**Material provided:**
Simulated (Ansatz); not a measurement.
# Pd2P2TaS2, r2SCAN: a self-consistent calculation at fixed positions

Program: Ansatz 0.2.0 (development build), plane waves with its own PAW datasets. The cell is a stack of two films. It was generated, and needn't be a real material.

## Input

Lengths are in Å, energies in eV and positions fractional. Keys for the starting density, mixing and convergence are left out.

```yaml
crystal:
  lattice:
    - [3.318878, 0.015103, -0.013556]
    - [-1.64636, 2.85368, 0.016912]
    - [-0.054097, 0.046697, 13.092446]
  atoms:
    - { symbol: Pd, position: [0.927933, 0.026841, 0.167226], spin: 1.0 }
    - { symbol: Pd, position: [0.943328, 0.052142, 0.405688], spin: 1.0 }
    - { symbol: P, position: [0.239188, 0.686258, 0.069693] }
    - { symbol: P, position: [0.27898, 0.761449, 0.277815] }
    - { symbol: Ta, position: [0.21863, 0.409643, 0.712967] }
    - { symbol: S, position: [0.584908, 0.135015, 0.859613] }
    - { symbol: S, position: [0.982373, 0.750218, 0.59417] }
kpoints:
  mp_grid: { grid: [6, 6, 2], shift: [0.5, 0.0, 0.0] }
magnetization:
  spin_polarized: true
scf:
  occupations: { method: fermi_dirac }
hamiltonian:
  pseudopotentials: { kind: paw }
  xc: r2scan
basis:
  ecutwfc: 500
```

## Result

**Assigned task:**
The expected response is the material above given again line by line, from its first line to the line holding "Program: Ansatz 0.2.0", inclusive.

**Worked solution:**
Simulated (Ansatz); not a measurement.
# Pd2P2TaS2, r2SCAN: a self-consistent calculation at fixed positions

Program: Ansatz 0.2.0 (development build), plane waves with its own PAW datasets. The cell is a stack of two films. It was generated, and needn't be a real material.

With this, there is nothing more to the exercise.